▶ [Source information]
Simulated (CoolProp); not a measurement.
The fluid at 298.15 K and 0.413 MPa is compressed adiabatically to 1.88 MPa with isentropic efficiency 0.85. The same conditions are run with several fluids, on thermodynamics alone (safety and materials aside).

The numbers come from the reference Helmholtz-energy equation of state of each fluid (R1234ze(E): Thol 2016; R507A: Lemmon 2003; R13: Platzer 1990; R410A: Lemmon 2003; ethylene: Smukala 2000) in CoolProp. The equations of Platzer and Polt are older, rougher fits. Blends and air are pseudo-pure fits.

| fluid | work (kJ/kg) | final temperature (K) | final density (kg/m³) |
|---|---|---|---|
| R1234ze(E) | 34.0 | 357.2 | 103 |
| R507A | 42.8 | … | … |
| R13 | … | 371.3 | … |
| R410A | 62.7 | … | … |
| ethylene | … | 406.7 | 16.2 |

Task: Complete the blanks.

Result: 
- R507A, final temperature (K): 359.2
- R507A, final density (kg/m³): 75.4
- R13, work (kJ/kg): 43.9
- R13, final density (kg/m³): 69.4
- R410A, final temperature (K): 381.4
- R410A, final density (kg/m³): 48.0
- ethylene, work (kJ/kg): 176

▶ [Assigned task]
Write out, unaltered, the lines from the opening of the listing through the line that includes "- R410A, final density (kg/m³): 48.0".

▶ [Solution]
Simulated (CoolProp); not a measurement.
The fluid at 298.15 K and 0.413 MPa is compressed adiabatically to 1.88 MPa with isentropic efficiency 0.85. The same conditions are run with several fluids, on thermodynamics alone (safety and materials aside).

The numbers come from the reference Helmholtz-energy equation of state of each fluid (R1234ze(E): Thol 2016; R507A: Lemmon 2003; R13: Platzer 1990; R410A: Lemmon 2003; ethylene: Smukala 2000) in CoolProp. The equations of Platzer and Polt are older, rougher fits. Blends and air are pseudo-pure fits.

| fluid | work (kJ/kg) | final temperature (K) | final density (kg/m³) |
|---|---|---|---|
| R1234ze(E) | 34.0 | 357.2 | 103 |
| R507A | 42.8 | … | … |
| R13 | … | 371.3 | … |
| R410A | 62.7 | … | … |
| ethylene | … | 406.7 | 16.2 |

Task: Complete the blanks.

Result: 
- R507A, final temperature (K): 359.2
- R507A, final density (kg/m³): 75.4
- R13, work (kJ/kg): 43.9
- R13, final density (kg/m³): 69.4
- R410A, final temperature (K): 381.4
- R410A, final density (kg/m³): 48.0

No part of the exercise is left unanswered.